Exercise:
Word for word, transcribe the material below from its first line to the line with "- Cutoff: 600 eV", both included.

Entries supplied:
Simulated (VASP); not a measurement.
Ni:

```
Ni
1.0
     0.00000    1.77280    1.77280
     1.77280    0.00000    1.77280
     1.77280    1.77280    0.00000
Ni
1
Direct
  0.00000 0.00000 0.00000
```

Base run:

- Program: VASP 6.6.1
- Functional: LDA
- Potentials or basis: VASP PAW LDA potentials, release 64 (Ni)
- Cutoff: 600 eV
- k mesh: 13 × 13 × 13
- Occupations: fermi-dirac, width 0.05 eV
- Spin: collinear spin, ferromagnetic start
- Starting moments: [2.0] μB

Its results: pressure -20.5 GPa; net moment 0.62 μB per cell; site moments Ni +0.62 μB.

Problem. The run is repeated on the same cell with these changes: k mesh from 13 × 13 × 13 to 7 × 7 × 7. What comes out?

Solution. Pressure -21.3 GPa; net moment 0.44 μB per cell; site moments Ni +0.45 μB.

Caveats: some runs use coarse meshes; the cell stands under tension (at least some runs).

Written answer:
Simulated (VASP); not a measurement.
Ni:

```
Ni
1.0
     0.00000    1.77280    1.77280
     1.77280    0.00000    1.77280
     1.77280    1.77280    0.00000
Ni
1
Direct
  0.00000 0.00000 0.00000
```

Base run:

- Program: VASP 6.6.1
- Functional: LDA
- Potentials or basis: VASP PAW LDA potentials, release 64 (Ni)
- Cutoff: 600 eV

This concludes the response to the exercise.